ENTRIES SHOWN:
++++++++++

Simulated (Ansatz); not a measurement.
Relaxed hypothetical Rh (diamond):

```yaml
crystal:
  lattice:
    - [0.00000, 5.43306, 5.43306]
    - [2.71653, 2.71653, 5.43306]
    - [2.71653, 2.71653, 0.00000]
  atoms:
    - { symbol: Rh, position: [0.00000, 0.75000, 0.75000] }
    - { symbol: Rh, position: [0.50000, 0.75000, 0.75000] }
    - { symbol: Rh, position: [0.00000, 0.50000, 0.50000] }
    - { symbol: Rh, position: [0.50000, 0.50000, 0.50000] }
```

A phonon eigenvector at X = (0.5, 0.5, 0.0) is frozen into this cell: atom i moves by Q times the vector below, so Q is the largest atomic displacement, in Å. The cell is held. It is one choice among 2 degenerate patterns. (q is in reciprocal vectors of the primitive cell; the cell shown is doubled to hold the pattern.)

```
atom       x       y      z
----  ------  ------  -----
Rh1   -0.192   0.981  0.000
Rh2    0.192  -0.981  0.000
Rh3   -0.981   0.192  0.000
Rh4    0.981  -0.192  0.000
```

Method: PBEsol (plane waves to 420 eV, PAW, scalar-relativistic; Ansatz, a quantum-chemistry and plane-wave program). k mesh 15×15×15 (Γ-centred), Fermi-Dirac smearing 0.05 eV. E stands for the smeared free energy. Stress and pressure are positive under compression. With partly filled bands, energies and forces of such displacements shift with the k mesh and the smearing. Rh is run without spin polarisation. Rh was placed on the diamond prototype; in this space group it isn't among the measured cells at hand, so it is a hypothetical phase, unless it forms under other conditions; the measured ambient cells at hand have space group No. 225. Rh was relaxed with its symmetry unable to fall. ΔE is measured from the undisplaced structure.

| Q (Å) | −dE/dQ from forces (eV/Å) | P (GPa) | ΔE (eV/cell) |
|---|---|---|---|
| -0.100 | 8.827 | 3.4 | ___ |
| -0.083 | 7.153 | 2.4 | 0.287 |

++++++++++

ACTION ITEM:
Starting at the first line of the records above, please copy every line exactly through the line containing "8.827 | 3.4 | ___ |", and stop there.

RESULT:
Simulated (Ansatz); not a measurement.
Relaxed hypothetical Rh (diamond):

```yaml
crystal:
  lattice:
    - [0.00000, 5.43306, 5.43306]
    - [2.71653, 2.71653, 5.43306]
    - [2.71653, 2.71653, 0.00000]
  atoms:
    - { symbol: Rh, position: [0.00000, 0.75000, 0.75000] }
    - { symbol: Rh, position: [0.50000, 0.75000, 0.75000] }
    - { symbol: Rh, position: [0.00000, 0.50000, 0.50000] }
    - { symbol: Rh, position: [0.50000, 0.50000, 0.50000] }
```

A phonon eigenvector at X = (0.5, 0.5, 0.0) is frozen into this cell: atom i moves by Q times the vector below, so Q is the largest atomic displacement, in Å. The cell is held. It is one choice among 2 degenerate patterns. (q is in reciprocal vectors of the primitive cell; the cell shown is doubled to hold the pattern.)

```
atom       x       y      z
----  ------  ------  -----
Rh1   -0.192   0.981  0.000
Rh2    0.192  -0.981  0.000
Rh3   -0.981   0.192  0.000
Rh4    0.981  -0.192  0.000
```

Method: PBEsol (plane waves to 420 eV, PAW, scalar-relativistic; Ansatz, a quantum-chemistry and plane-wave program). k mesh 15×15×15 (Γ-centred), Fermi-Dirac smearing 0.05 eV. E stands for the smeared free energy. Stress and pressure are positive under compression. With partly filled bands, energies and forces of such displacements shift with the k mesh and the smearing. Rh is run without spin polarisation. Rh was placed on the diamond prototype; in this space group it isn't among the measured cells at hand, so it is a hypothetical phase, unless it forms under other conditions; the measured ambient cells at hand have space group No. 225. Rh was relaxed with its symmetry unable to fall. ΔE is measured from the undisplaced structure.

| Q (Å) | −dE/dQ from forces (eV/Å) | P (GPa) | ΔE (eV/cell) |
|---|---|---|---|
| -0.100 | 8.827 | 3.4 | ___ |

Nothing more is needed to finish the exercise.